Requirement: Exactly the lines from the opening of the data through the line containing "Problem. How long" should be reproduced, please, with nothing added.

# # #

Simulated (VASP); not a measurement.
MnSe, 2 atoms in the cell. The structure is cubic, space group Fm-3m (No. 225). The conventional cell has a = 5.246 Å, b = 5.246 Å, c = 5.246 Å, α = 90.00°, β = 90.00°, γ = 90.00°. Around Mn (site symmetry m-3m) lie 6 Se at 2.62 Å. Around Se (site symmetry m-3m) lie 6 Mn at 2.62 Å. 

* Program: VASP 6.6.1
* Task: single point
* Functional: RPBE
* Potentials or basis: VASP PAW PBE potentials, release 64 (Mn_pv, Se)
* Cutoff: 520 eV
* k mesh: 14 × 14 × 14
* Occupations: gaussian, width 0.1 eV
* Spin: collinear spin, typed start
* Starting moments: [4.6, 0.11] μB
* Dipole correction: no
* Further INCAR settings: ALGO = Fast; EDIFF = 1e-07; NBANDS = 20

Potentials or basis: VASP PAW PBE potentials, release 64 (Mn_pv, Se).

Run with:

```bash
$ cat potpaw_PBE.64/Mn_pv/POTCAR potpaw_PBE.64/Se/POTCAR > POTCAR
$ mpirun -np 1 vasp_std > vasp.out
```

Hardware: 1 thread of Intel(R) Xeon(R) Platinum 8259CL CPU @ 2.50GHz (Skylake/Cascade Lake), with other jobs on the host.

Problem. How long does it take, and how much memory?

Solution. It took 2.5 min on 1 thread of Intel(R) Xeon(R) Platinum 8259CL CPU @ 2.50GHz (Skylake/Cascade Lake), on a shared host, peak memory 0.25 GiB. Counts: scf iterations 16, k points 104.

# # #

Task response:
Simulated (VASP); not a measurement.
MnSe, 2 atoms in the cell. The structure is cubic, space group Fm-3m (No. 225). The conventional cell has a = 5.246 Å, b = 5.246 Å, c = 5.246 Å, α = 90.00°, β = 90.00°, γ = 90.00°. Around Mn (site symmetry m-3m) lie 6 Se at 2.62 Å. Around Se (site symmetry m-3m) lie 6 Mn at 2.62 Å. 

* Program: VASP 6.6.1
* Task: single point
* Functional: RPBE
* Potentials or basis: VASP PAW PBE potentials, release 64 (Mn_pv, Se)
* Cutoff: 520 eV
* k mesh: 14 × 14 × 14
* Occupations: gaussian, width 0.1 eV
* Spin: collinear spin, typed start
* Starting moments: [4.6, 0.11] μB
* Dipole correction: no
* Further INCAR settings: ALGO = Fast; EDIFF = 1e-07; NBANDS = 20

Potentials or basis: VASP PAW PBE potentials, release 64 (Mn_pv, Se).

Run with:

```bash
$ cat potpaw_PBE.64/Mn_pv/POTCAR potpaw_PBE.64/Se/POTCAR > POTCAR
$ mpirun -np 1 vasp_std > vasp.out
```

Hardware: 1 thread of Intel(R) Xeon(R) Platinum 8259CL CPU @ 2.50GHz (Skylake/Cascade Lake), with other jobs on the host.

Problem. How long does it take, and how much memory?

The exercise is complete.